Here are some entries. Print them exactly as they are.

◆ ◆ ◆

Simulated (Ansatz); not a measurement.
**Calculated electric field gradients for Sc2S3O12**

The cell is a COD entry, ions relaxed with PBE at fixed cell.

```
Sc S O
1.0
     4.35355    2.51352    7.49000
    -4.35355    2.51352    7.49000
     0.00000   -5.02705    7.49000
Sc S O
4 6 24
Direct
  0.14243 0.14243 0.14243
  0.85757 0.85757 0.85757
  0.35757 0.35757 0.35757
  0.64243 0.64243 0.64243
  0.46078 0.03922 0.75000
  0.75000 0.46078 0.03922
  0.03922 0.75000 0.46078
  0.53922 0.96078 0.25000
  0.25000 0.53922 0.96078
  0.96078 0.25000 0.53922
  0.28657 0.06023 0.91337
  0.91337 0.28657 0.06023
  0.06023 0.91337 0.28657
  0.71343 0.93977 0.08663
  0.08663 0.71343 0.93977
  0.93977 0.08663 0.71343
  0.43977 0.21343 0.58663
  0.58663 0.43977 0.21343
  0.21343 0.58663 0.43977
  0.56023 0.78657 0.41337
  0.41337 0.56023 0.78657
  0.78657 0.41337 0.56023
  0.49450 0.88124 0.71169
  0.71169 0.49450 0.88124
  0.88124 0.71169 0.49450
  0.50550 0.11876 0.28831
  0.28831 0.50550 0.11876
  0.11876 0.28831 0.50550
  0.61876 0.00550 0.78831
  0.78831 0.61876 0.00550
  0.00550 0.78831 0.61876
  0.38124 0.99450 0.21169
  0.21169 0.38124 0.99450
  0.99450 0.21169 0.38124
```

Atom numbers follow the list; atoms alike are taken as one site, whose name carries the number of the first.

◆ ◆ ◆

| Task response |
Simulated (Ansatz); not a measurement.
**Calculated electric field gradients for Sc2S3O12**

The cell is a COD entry, ions relaxed with PBE at fixed cell.

```
Sc S O
1.0
     4.35355    2.51352    7.49000
    -4.35355    2.51352    7.49000
     0.00000   -5.02705    7.49000
Sc S O
4 6 24
Direct
  0.14243 0.14243 0.14243
  0.85757 0.85757 0.85757
  0.35757 0.35757 0.35757
  0.64243 0.64243 0.64243
  0.46078 0.03922 0.75000
  0.75000 0.46078 0.03922
  0.03922 0.75000 0.46078
  0.53922 0.96078 0.25000
  0.25000 0.53922 0.96078
  0.96078 0.25000 0.53922
  0.28657 0.06023 0.91337
  0.91337 0.28657 0.06023
  0.06023 0.91337 0.28657
  0.71343 0.93977 0.08663
  0.08663 0.71343 0.93977
  0.93977 0.08663 0.71343
  0.43977 0.21343 0.58663
  0.58663 0.43977 0.21343
  0.21343 0.58663 0.43977
  0.56023 0.78657 0.41337
  0.41337 0.56023 0.78657
  0.78657 0.41337 0.56023
  0.49450 0.88124 0.71169
  0.71169 0.49450 0.88124
  0.88124 0.71169 0.49450
  0.50550 0.11876 0.28831
  0.28831 0.50550 0.11876
  0.11876 0.28831 0.50550
  0.61876 0.00550 0.78831
  0.78831 0.61876 0.00550
  0.00550 0.78831 0.61876
  0.38124 0.99450 0.21169
  0.21169 0.38124 0.99450
  0.99450 0.21169 0.38124
```

Atom numbers follow the list; atoms alike are taken as one site, whose name carries the number of the first.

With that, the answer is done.